**PROVIDED INFORMATION:**
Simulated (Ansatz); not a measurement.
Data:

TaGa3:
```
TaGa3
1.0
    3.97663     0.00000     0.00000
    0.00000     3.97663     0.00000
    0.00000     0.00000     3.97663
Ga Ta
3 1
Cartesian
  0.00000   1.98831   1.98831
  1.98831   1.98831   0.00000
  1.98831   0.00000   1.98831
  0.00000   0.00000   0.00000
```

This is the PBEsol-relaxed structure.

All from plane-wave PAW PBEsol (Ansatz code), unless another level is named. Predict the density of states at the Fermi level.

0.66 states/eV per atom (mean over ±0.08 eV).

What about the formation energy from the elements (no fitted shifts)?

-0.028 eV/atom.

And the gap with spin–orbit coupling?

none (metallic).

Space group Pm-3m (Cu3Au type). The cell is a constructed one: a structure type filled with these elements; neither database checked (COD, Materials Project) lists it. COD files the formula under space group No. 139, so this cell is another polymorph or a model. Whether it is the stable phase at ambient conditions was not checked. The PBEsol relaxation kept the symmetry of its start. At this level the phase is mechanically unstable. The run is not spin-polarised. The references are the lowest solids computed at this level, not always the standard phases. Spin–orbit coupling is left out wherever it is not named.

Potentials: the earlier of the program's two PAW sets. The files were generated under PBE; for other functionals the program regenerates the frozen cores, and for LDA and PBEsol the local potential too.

**TASK ITEM:** Copy word for word the stretch of entries above from the line that has "All from plane-wave" through the line that has "none (metallic).", both ends included, and nothing outside it.

**ANSWER AREA:**
All from plane-wave PAW PBEsol (Ansatz code), unless another level is named. Predict the density of states at the Fermi level.

0.66 states/eV per atom (mean over ±0.08 eV).

What about the formation energy from the elements (no fitted shifts)?

-0.028 eV/atom.

And the gap with spin–orbit coupling?

none (metallic).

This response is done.